───
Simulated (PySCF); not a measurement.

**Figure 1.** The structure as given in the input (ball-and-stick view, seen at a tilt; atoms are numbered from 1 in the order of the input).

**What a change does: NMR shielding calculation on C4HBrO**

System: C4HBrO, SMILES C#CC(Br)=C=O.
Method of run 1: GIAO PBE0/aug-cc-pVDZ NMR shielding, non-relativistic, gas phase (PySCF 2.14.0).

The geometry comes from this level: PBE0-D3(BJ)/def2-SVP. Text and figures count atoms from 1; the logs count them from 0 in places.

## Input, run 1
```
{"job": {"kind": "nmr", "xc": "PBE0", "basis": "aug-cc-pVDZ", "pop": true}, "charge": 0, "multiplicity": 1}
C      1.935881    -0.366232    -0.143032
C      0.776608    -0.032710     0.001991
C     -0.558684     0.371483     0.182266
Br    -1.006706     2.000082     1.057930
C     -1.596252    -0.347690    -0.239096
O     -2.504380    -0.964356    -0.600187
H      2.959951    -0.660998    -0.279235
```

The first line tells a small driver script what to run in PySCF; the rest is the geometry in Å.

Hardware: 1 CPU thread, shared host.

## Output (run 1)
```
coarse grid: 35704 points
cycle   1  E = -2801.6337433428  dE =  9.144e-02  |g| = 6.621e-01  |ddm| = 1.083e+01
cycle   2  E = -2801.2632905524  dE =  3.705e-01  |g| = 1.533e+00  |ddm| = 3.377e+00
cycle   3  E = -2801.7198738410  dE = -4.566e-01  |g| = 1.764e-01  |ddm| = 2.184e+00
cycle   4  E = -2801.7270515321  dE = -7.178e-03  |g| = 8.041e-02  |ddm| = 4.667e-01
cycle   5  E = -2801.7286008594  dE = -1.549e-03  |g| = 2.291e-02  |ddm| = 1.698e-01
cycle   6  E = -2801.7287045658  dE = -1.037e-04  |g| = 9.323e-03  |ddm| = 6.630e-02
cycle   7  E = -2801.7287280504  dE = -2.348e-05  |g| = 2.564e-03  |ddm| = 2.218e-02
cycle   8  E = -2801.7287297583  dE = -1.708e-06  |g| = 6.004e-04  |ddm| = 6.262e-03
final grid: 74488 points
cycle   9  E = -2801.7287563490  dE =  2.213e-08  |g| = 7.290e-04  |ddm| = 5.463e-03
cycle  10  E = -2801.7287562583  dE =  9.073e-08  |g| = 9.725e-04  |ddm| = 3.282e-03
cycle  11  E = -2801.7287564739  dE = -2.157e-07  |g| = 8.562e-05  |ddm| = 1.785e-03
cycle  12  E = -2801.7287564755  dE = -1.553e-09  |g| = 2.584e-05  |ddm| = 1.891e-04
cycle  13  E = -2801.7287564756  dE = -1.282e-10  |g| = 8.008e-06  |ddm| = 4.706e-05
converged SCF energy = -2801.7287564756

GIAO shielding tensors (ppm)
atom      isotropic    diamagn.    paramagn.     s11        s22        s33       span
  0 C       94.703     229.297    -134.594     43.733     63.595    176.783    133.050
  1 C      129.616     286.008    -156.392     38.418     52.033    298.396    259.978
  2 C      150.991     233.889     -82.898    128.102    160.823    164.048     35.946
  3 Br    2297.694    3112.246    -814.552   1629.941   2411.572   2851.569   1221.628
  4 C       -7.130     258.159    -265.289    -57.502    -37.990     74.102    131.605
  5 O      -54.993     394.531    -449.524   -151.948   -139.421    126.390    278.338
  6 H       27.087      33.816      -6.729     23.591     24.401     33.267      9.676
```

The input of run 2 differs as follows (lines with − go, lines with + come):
───

=== Activity ===
The lines to copy run from the first line of the entries to the line containing "System: C4HBrO, SMILES C#CC(Br)=C=O."; copy them exactly and output nothing else.

=== Answer space ===
Simulated (PySCF); not a measurement.

**Figure 1.** The structure as given in the input (ball-and-stick view, seen at a tilt; atoms are numbered from 1 in the order of the input).

**What a change does: NMR shielding calculation on C4HBrO**

System: C4HBrO, SMILES C#CC(Br)=C=O.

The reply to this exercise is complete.